- LISTED RECORDS -
::::

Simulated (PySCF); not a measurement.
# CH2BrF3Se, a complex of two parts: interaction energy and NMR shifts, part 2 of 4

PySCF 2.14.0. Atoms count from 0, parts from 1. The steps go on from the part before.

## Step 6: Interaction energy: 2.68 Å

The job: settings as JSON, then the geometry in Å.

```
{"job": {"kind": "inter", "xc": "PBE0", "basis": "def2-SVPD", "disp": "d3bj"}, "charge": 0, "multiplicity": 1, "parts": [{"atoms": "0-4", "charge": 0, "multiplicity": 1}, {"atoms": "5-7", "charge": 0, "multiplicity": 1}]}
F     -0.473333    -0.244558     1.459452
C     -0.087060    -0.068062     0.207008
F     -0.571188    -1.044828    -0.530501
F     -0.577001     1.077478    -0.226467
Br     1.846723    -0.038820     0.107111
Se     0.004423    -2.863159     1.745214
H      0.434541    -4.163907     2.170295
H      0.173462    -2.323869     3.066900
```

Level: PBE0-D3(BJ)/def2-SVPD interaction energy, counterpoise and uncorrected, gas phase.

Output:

::::

- WORK ORDER -
Line by line, copy the entries above exactly as they appear.

- WORKED SOLUTION -
Simulated (PySCF); not a measurement.
# CH2BrF3Se, a complex of two parts: interaction energy and NMR shifts, part 2 of 4

PySCF 2.14.0. Atoms count from 0, parts from 1. The steps go on from the part before.

## Step 6: Interaction energy: 2.68 Å

The job: settings as JSON, then the geometry in Å.

```
{"job": {"kind": "inter", "xc": "PBE0", "basis": "def2-SVPD", "disp": "d3bj"}, "charge": 0, "multiplicity": 1, "parts": [{"atoms": "0-4", "charge": 0, "multiplicity": 1}, {"atoms": "5-7", "charge": 0, "multiplicity": 1}]}
F     -0.473333    -0.244558     1.459452
C     -0.087060    -0.068062     0.207008
F     -0.571188    -1.044828    -0.530501
F     -0.577001     1.077478    -0.226467
Br     1.846723    -0.038820     0.107111
Se     0.004423    -2.863159     1.745214
H      0.434541    -4.163907     2.170295
H      0.173462    -2.323869     3.066900
```

Level: PBE0-D3(BJ)/def2-SVPD interaction energy, counterpoise and uncorrected, gas phase.

Output:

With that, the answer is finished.